(Beginning of Exercise data)
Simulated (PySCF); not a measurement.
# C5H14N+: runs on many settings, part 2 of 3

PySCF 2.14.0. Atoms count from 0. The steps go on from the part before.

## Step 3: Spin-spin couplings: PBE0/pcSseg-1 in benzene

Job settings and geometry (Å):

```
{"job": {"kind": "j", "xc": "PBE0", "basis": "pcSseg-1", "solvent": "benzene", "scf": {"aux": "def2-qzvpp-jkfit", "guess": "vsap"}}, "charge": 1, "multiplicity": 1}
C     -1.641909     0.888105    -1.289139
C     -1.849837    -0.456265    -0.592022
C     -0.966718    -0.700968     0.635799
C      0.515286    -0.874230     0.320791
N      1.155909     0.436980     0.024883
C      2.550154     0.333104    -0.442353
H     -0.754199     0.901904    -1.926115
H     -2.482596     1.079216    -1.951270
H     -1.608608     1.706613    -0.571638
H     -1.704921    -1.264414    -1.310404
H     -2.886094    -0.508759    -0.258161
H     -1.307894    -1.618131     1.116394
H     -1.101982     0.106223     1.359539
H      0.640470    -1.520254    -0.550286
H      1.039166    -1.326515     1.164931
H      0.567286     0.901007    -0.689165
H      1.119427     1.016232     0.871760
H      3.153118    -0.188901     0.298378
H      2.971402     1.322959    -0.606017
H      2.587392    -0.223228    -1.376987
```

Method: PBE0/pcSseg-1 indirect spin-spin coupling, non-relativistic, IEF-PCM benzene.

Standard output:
(End of Exercise data)

Brief - Transcribe all the data word for word, as it appears above.

Task result -
Simulated (PySCF); not a measurement.
# C5H14N+: runs on many settings, part 2 of 3

PySCF 2.14.0. Atoms count from 0. The steps go on from the part before.

## Step 3: Spin-spin couplings: PBE0/pcSseg-1 in benzene

Job settings and geometry (Å):

```
{"job": {"kind": "j", "xc": "PBE0", "basis": "pcSseg-1", "solvent": "benzene", "scf": {"aux": "def2-qzvpp-jkfit", "guess": "vsap"}}, "charge": 1, "multiplicity": 1}
C     -1.641909     0.888105    -1.289139
C     -1.849837    -0.456265    -0.592022
C     -0.966718    -0.700968     0.635799
C      0.515286    -0.874230     0.320791
N      1.155909     0.436980     0.024883
C      2.550154     0.333104    -0.442353
H     -0.754199     0.901904    -1.926115
H     -2.482596     1.079216    -1.951270
H     -1.608608     1.706613    -0.571638
H     -1.704921    -1.264414    -1.310404
H     -2.886094    -0.508759    -0.258161
H     -1.307894    -1.618131     1.116394
H     -1.101982     0.106223     1.359539
H      0.640470    -1.520254    -0.550286
H      1.039166    -1.326515     1.164931
H      0.567286     0.901007    -0.689165
H      1.119427     1.016232     0.871760
H      3.153118    -0.188901     0.298378
H      2.971402     1.322959    -0.606017
H      2.587392    -0.223228    -1.376987
```

Method: PBE0/pcSseg-1 indirect spin-spin coupling, non-relativistic, IEF-PCM benzene.

Standard output:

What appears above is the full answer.